* _Input data_:
-----

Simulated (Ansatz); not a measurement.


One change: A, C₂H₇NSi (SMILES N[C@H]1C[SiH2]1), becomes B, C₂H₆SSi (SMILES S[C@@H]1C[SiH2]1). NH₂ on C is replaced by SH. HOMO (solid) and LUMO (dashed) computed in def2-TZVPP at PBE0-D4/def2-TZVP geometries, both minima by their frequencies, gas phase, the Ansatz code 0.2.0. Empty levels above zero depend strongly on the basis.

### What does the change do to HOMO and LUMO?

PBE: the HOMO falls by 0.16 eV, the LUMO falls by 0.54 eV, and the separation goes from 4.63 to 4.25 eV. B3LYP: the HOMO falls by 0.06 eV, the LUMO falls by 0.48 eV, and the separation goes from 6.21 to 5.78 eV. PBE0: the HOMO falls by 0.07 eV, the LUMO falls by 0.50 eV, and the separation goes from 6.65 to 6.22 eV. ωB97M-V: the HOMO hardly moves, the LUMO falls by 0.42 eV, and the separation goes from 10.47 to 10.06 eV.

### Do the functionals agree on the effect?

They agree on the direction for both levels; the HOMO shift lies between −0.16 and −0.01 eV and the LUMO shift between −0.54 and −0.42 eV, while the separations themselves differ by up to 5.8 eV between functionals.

-----

* _Assigned task_: Your answer must be an exact copy of every entry above.

* _Written reply_:
Simulated (Ansatz); not a measurement.


One change: A, C₂H₇NSi (SMILES N[C@H]1C[SiH2]1), becomes B, C₂H₆SSi (SMILES S[C@@H]1C[SiH2]1). NH₂ on C is replaced by SH. HOMO (solid) and LUMO (dashed) computed in def2-TZVPP at PBE0-D4/def2-TZVP geometries, both minima by their frequencies, gas phase, the Ansatz code 0.2.0. Empty levels above zero depend strongly on the basis.

### What does the change do to HOMO and LUMO?

PBE: the HOMO falls by 0.16 eV, the LUMO falls by 0.54 eV, and the separation goes from 4.63 to 4.25 eV. B3LYP: the HOMO falls by 0.06 eV, the LUMO falls by 0.48 eV, and the separation goes from 6.21 to 5.78 eV. PBE0: the HOMO falls by 0.07 eV, the LUMO falls by 0.50 eV, and the separation goes from 6.65 to 6.22 eV. ωB97M-V: the HOMO hardly moves, the LUMO falls by 0.42 eV, and the separation goes from 10.47 to 10.06 eV.

### Do the functionals agree on the effect?

They agree on the direction for both levels; the HOMO shift lies between −0.16 and −0.01 eV and the LUMO shift between −0.54 and −0.42 eV, while the separations themselves differ by up to 5.8 eV between functionals.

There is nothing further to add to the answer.